[DATA FOR ANALYSIS]
Segment Open

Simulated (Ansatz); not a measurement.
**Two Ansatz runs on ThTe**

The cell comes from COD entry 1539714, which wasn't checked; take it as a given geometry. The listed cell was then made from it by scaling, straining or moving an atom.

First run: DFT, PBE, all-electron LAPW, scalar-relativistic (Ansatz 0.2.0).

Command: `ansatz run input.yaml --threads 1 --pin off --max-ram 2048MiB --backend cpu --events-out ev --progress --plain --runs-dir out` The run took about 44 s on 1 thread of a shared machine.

Segment Closed

[TASK ITEM] Reprint the data above from the opening line to the line holding "The cell comes", inclusive, and nothing else.

[WORKED SOLUTION]
Simulated (Ansatz); not a measurement.
**Two Ansatz runs on ThTe**

The cell comes from COD entry 1539714, which wasn't checked; take it as a given geometry. The listed cell was then made from it by scaling, straining or moving an atom.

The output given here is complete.